Work order: Please repeat, unchanged, the lines at the top of the listing below, ending with the one that has "(2) zero (bands".

Recorded information:
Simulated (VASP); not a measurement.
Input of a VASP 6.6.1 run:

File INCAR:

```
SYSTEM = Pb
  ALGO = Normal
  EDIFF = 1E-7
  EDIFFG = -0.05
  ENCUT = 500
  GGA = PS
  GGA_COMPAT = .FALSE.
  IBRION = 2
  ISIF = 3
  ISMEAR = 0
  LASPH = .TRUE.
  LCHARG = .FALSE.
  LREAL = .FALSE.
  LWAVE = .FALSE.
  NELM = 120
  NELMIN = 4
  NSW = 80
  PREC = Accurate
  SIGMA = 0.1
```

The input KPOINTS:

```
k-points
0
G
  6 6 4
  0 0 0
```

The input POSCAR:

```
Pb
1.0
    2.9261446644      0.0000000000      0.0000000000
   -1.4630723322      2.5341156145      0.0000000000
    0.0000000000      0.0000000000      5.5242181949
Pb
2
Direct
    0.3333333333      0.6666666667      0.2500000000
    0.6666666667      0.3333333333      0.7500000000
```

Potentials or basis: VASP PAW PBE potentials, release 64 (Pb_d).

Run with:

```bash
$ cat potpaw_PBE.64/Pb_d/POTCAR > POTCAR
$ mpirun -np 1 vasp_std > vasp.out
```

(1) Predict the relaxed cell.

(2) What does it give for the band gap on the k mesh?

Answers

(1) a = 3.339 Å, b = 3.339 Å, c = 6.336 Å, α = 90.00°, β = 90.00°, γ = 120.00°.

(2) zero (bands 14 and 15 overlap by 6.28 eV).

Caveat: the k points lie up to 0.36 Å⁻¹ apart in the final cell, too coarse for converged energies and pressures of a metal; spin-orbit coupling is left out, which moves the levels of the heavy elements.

Task answer:
Simulated (VASP); not a measurement.
Input of a VASP 6.6.1 run:

File INCAR:

```
SYSTEM = Pb
  ALGO = Normal
  EDIFF = 1E-7
  EDIFFG = -0.05
  ENCUT = 500
  GGA = PS
  GGA_COMPAT = .FALSE.
  IBRION = 2
  ISIF = 3
  ISMEAR = 0
  LASPH = .TRUE.
  LCHARG = .FALSE.
  LREAL = .FALSE.
  LWAVE = .FALSE.
  NELM = 120
  NELMIN = 4
  NSW = 80
  PREC = Accurate
  SIGMA = 0.1
```

The input KPOINTS:

```
k-points
0
G
  6 6 4
  0 0 0
```

The input POSCAR:

```
Pb
1.0
    2.9261446644      0.0000000000      0.0000000000
   -1.4630723322      2.5341156145      0.0000000000
    0.0000000000      0.0000000000      5.5242181949
Pb
2
Direct
    0.3333333333      0.6666666667      0.2500000000
    0.6666666667      0.3333333333      0.7500000000
```

Potentials or basis: VASP PAW PBE potentials, release 64 (Pb_d).

Run with:

```bash
$ cat potpaw_PBE.64/Pb_d/POTCAR > POTCAR
$ mpirun -np 1 vasp_std > vasp.out
```

(1) Predict the relaxed cell.

(2) What does it give for the band gap on the k mesh?

Answers

(1) a = 3.339 Å, b = 3.339 Å, c = 6.336 Å, α = 90.00°, β = 90.00°, γ = 120.00°.

(2) zero (bands 14 and 15 overlap by 6.28 eV).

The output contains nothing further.